Extracted records:
━━━━━━━━━━━━━━━━━━━━━━━━━━━━━━

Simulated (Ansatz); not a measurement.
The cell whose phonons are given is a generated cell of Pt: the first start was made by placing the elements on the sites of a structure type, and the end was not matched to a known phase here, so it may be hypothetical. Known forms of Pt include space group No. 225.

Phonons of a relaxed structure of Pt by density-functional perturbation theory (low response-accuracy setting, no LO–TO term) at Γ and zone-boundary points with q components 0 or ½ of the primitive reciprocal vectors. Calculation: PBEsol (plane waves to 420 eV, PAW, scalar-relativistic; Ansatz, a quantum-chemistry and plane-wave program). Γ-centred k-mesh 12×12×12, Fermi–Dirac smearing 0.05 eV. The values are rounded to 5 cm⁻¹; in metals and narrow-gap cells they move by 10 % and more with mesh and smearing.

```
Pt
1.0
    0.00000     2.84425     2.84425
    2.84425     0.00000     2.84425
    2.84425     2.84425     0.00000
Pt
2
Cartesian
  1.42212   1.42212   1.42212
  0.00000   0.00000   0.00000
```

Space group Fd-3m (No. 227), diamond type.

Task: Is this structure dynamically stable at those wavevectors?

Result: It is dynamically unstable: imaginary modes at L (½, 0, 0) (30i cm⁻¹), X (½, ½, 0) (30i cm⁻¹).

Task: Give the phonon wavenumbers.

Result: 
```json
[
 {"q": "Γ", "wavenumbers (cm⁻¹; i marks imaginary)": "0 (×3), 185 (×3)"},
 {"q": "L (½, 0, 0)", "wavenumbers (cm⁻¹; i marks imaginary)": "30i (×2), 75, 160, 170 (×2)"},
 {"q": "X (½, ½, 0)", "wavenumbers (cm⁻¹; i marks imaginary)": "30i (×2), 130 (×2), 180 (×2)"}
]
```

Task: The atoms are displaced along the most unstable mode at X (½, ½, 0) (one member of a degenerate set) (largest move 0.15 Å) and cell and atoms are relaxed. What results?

━━━━━━━━━━━━━━━━━━━━━━━━━━━━━━

Required action:
An exact repetition of the material above is required, from its first line through the line holding "The cell whose", with nothing added.

Task result:
Simulated (Ansatz); not a measurement.
The cell whose phonons are given is a generated cell of Pt: the first start was made by placing the elements on the sites of a structure type, and the end was not matched to a known phase here, so it may be hypothetical. Known forms of Pt include space group No. 225.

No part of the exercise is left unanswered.